# # # # # # #

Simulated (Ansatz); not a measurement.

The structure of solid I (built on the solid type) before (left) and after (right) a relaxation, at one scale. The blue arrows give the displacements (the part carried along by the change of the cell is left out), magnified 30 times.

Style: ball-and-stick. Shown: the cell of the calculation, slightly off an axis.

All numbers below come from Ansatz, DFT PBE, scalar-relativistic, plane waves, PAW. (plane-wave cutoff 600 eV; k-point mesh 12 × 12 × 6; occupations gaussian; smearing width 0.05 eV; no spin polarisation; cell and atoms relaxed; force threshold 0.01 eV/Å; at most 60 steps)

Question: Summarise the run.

# # # # # # #

- Task item -
Would you retype the lines above from the one with "The structure of" down to the one with "All numbers below", word for word, both ends included and no other lines?

- Exercise solution -
The structure of solid I (built on the solid type) before (left) and after (right) a relaxation, at one scale. The blue arrows give the displacements (the part carried along by the change of the cell is left out), magnified 30 times.

Style: ball-and-stick. Shown: the cell of the calculation, slightly off an axis.

All numbers below come from Ansatz, DFT PBE, scalar-relativistic, plane waves, PAW. (plane-wave cutoff 600 eV; k-point mesh 12 × 12 × 6; occupations gaussian; smearing width 0.05 eV; no spin polarisation; cell and atoms relaxed; force threshold 0.01 eV/Å; at most 60 steps)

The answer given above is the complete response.